• [WORK INSTRUCTION]
Each record below needs to be written out exactly as it reads.

———

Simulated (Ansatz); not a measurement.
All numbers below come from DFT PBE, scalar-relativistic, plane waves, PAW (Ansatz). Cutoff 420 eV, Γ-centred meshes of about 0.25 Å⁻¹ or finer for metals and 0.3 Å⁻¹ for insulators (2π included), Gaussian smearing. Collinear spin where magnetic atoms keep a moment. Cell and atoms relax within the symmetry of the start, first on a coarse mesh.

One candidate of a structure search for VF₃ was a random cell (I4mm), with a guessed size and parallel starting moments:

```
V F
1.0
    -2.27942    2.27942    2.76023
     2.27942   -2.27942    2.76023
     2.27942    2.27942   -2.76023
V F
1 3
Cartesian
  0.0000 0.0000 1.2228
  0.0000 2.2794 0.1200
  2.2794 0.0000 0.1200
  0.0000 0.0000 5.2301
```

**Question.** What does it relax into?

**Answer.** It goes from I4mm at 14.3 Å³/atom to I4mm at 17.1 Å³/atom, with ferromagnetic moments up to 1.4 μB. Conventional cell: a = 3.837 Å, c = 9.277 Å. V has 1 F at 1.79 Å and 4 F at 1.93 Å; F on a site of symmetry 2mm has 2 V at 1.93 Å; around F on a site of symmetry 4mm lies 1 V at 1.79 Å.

———

• [WRITTEN ANSWER]
Simulated (Ansatz); not a measurement.
All numbers below come from DFT PBE, scalar-relativistic, plane waves, PAW (Ansatz). Cutoff 420 eV, Γ-centred meshes of about 0.25 Å⁻¹ or finer for metals and 0.3 Å⁻¹ for insulators (2π included), Gaussian smearing. Collinear spin where magnetic atoms keep a moment. Cell and atoms relax within the symmetry of the start, first on a coarse mesh.

One candidate of a structure search for VF₃ was a random cell (I4mm), with a guessed size and parallel starting moments:

```
V F
1.0
    -2.27942    2.27942    2.76023
     2.27942   -2.27942    2.76023
     2.27942    2.27942   -2.76023
V F
1 3
Cartesian
  0.0000 0.0000 1.2228
  0.0000 2.2794 0.1200
  2.2794 0.0000 0.1200
  0.0000 0.0000 5.2301
```

**Question.** What does it relax into?

**Answer.** It goes from I4mm at 14.3 Å³/atom to I4mm at 17.1 Å³/atom, with ferromagnetic moments up to 1.4 μB. Conventional cell: a = 3.837 Å, c = 9.277 Å. V has 1 F at 1.79 Å and 4 F at 1.93 Å; F on a site of symmetry 2mm has 2 V at 1.93 Å; around F on a site of symmetry 4mm lies 1 V at 1.79 Å.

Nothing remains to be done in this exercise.